Exercise: Print the full listing exactly.

========
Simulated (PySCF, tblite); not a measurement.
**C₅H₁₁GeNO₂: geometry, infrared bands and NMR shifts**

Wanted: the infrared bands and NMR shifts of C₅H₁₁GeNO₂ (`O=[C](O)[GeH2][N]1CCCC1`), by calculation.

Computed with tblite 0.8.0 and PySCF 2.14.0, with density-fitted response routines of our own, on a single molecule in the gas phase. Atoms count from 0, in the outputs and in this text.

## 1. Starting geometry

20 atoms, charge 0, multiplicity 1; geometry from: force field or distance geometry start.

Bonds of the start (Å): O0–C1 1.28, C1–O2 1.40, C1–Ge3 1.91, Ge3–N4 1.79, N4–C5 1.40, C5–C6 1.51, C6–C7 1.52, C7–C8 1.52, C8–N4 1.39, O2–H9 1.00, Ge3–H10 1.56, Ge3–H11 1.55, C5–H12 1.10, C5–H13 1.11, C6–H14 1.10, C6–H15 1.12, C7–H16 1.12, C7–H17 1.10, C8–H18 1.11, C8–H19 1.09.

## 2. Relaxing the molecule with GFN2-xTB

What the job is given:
========

Answer box:
Simulated (PySCF, tblite); not a measurement.
**C₅H₁₁GeNO₂: geometry, infrared bands and NMR shifts**

Wanted: the infrared bands and NMR shifts of C₅H₁₁GeNO₂ (`O=[C](O)[GeH2][N]1CCCC1`), by calculation.

Computed with tblite 0.8.0 and PySCF 2.14.0, with density-fitted response routines of our own, on a single molecule in the gas phase. Atoms count from 0, in the outputs and in this text.

## 1. Starting geometry

20 atoms, charge 0, multiplicity 1; geometry from: force field or distance geometry start.

Bonds of the start (Å): O0–C1 1.28, C1–O2 1.40, C1–Ge3 1.91, Ge3–N4 1.79, N4–C5 1.40, C5–C6 1.51, C6–C7 1.52, C7–C8 1.52, C8–N4 1.39, O2–H9 1.00, Ge3–H10 1.56, Ge3–H11 1.55, C5–H12 1.10, C5–H13 1.11, C6–H14 1.10, C6–H15 1.12, C7–H16 1.12, C7–H17 1.10, C8–H18 1.11, C8–H19 1.09.

## 2. Relaxing the molecule with GFN2-xTB

What the job is given:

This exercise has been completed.